Dataset extract -
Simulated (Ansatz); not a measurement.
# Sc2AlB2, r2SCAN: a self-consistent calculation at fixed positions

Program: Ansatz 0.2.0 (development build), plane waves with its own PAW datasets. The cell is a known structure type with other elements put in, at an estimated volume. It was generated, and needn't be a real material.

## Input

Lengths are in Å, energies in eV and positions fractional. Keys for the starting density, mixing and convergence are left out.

Work order - From the first line to the last, reproduce the data exactly.

Your solution -
Simulated (Ansatz); not a measurement.
# Sc2AlB2, r2SCAN: a self-consistent calculation at fixed positions

Program: Ansatz 0.2.0 (development build), plane waves with its own PAW datasets. The cell is a known structure type with other elements put in, at an estimated volume. It was generated, and needn't be a real material.

## Input

Lengths are in Å, energies in eV and positions fractional. Keys for the starting density, mixing and convergence are left out.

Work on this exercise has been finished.